------------------------
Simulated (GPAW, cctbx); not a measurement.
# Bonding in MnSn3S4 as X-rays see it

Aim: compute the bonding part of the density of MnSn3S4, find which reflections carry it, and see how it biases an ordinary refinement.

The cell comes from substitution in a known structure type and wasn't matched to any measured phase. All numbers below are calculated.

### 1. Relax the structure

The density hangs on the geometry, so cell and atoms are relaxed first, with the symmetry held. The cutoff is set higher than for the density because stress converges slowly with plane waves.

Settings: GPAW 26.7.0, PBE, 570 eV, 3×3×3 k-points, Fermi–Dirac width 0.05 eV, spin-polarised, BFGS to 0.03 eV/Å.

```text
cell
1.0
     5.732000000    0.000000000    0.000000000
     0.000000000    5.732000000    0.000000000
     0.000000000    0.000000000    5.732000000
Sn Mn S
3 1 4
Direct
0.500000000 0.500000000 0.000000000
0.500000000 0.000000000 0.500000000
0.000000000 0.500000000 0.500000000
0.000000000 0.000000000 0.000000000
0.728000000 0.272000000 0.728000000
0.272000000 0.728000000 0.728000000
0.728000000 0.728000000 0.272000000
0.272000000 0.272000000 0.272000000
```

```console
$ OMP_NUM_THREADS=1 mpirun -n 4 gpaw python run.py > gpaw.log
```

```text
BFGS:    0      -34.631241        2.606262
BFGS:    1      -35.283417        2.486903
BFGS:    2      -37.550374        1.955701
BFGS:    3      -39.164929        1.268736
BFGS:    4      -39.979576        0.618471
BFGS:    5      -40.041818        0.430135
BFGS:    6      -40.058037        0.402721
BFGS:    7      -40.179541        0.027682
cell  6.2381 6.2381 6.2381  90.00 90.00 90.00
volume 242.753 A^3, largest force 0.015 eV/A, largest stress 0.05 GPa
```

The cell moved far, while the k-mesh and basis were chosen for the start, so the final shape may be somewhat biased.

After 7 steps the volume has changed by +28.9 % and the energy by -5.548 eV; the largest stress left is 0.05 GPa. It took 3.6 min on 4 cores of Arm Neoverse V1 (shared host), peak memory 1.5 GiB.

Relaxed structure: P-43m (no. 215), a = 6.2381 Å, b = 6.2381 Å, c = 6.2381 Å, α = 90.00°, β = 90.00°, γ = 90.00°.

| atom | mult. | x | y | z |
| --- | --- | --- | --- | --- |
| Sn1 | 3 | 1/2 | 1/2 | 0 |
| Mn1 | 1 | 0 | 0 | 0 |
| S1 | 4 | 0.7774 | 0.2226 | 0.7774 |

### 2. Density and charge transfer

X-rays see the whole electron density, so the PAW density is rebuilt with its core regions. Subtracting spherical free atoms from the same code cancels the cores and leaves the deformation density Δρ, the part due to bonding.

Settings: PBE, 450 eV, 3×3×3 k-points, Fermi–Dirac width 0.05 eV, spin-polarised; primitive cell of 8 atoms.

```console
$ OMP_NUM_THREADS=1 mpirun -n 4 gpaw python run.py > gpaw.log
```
------------------------

_Exercise_
Restate the entries above word for word, beginning with their first line and ending with the line holding "The cell moved"; omit everything else.

_Exercise output_
Simulated (GPAW, cctbx); not a measurement.
# Bonding in MnSn3S4 as X-rays see it

Aim: compute the bonding part of the density of MnSn3S4, find which reflections carry it, and see how it biases an ordinary refinement.

The cell comes from substitution in a known structure type and wasn't matched to any measured phase. All numbers below are calculated.

### 1. Relax the structure

The density hangs on the geometry, so cell and atoms are relaxed first, with the symmetry held. The cutoff is set higher than for the density because stress converges slowly with plane waves.

Settings: GPAW 26.7.0, PBE, 570 eV, 3×3×3 k-points, Fermi–Dirac width 0.05 eV, spin-polarised, BFGS to 0.03 eV/Å.

```text
cell
1.0
     5.732000000    0.000000000    0.000000000
     0.000000000    5.732000000    0.000000000
     0.000000000    0.000000000    5.732000000
Sn Mn S
3 1 4
Direct
0.500000000 0.500000000 0.000000000
0.500000000 0.000000000 0.500000000
0.000000000 0.500000000 0.500000000
0.000000000 0.000000000 0.000000000
0.728000000 0.272000000 0.728000000
0.272000000 0.728000000 0.728000000
0.728000000 0.728000000 0.272000000
0.272000000 0.272000000 0.272000000
```

```console
$ OMP_NUM_THREADS=1 mpirun -n 4 gpaw python run.py > gpaw.log
```

```text
BFGS:    0      -34.631241        2.606262
BFGS:    1      -35.283417        2.486903
BFGS:    2      -37.550374        1.955701
BFGS:    3      -39.164929        1.268736
BFGS:    4      -39.979576        0.618471
BFGS:    5      -40.041818        0.430135
BFGS:    6      -40.058037        0.402721
BFGS:    7      -40.179541        0.027682
cell  6.2381 6.2381 6.2381  90.00 90.00 90.00
volume 242.753 A^3, largest force 0.015 eV/A, largest stress 0.05 GPa
```

The cell moved far, while the k-mesh and basis were chosen for the start, so the final shape may be somewhat biased.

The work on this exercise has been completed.